── Recorded data

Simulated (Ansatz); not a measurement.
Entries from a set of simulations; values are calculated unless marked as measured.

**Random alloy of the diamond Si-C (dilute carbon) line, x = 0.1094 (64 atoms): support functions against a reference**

────

**Brief**
The answer must be an exact transcription of every record above.

**Task result**
Simulated (Ansatz); not a measurement.
Entries from a set of simulations; values are calculated unless marked as measured.

**Random alloy of the diamond Si-C (dilute carbon) line, x = 0.1094 (64 atoms): support functions against a reference**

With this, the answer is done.